Provided data
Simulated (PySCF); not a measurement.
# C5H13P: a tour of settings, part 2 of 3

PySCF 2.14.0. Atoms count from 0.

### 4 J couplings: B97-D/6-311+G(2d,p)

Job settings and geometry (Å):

Exercise
Every entry above should be duplicated exactly.

Exercise response
Simulated (PySCF); not a measurement.
# C5H13P: a tour of settings, part 2 of 3

PySCF 2.14.0. Atoms count from 0.

### 4 J couplings: B97-D/6-311+G(2d,p)

Job settings and geometry (Å):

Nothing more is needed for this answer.